Task item:
Every line from the one with "6.69 | parallel |" to the one with "Problem. What does", including those two, is to be copied exactly; all other lines of the entries below are left out.

++++++++
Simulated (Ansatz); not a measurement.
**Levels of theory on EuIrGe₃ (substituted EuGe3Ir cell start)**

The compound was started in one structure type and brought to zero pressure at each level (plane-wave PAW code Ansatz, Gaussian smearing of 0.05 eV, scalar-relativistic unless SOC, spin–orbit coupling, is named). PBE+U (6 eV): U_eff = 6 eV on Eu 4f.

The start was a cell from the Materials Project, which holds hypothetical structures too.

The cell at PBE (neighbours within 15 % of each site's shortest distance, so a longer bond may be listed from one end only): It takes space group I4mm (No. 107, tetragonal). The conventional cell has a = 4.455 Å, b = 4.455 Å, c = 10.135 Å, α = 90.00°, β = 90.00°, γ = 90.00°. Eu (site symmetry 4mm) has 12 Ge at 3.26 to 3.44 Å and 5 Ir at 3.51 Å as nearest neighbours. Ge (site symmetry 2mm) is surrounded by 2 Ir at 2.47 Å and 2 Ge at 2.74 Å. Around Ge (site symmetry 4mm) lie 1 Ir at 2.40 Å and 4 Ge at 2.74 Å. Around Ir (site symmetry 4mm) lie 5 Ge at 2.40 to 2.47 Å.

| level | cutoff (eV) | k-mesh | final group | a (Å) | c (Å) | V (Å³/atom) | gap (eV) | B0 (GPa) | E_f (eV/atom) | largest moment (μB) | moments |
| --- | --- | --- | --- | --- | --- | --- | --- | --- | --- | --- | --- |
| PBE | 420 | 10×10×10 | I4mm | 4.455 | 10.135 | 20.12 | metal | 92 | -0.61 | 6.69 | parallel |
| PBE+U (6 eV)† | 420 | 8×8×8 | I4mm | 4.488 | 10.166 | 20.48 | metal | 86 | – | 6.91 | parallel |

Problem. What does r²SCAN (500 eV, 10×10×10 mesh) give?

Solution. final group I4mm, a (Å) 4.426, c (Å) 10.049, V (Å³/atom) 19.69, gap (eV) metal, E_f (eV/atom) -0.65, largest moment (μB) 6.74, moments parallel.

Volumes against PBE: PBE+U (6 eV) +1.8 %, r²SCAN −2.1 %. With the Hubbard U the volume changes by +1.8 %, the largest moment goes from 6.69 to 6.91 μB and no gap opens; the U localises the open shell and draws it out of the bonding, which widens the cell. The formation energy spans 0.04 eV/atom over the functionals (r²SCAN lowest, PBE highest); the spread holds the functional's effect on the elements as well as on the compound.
++++++++

Task solution:
| PBE | 420 | 10×10×10 | I4mm | 4.455 | 10.135 | 20.12 | metal | 92 | -0.61 | 6.69 | parallel |
| PBE+U (6 eV)† | 420 | 8×8×8 | I4mm | 4.488 | 10.166 | 20.48 | metal | 86 | – | 6.91 | parallel |

Problem. What does r²SCAN (500 eV, 10×10×10 mesh) give?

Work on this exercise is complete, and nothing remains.